**WORK INSTRUCTION**
Your task is to reproduce exactly the lines that run from the beginning of the data through the line where "At the start: pressure" appears.

******

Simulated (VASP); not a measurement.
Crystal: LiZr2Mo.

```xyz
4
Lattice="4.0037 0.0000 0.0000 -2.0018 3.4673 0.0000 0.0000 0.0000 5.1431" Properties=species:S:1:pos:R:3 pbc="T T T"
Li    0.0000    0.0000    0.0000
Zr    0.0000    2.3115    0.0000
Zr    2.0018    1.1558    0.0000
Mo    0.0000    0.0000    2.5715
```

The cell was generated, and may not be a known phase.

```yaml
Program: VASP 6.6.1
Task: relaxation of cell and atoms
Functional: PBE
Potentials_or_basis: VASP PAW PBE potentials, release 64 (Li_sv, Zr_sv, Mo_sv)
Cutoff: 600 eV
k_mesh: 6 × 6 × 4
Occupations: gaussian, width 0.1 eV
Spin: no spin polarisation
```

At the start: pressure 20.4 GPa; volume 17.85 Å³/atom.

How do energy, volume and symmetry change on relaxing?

******

**RESPONSE BOX**
Simulated (VASP); not a measurement.
Crystal: LiZr2Mo.

```xyz
4
Lattice="4.0037 0.0000 0.0000 -2.0018 3.4673 0.0000 0.0000 0.0000 5.1431" Properties=species:S:1:pos:R:3 pbc="T T T"
Li    0.0000    0.0000    0.0000
Zr    0.0000    2.3115    0.0000
Zr    2.0018    1.1558    0.0000
Mo    0.0000    0.0000    2.5715
```

The cell was generated, and may not be a known phase.

```yaml
Program: VASP 6.6.1
Task: relaxation of cell and atoms
Functional: PBE
Potentials_or_basis: VASP PAW PBE potentials, release 64 (Li_sv, Zr_sv, Mo_sv)
Cutoff: 600 eV
k_mesh: 6 × 6 × 4
Occupations: gaussian, width 0.1 eV
Spin: no spin polarisation
```

At the start: pressure 20.4 GPa; volume 17.85 Å³/atom.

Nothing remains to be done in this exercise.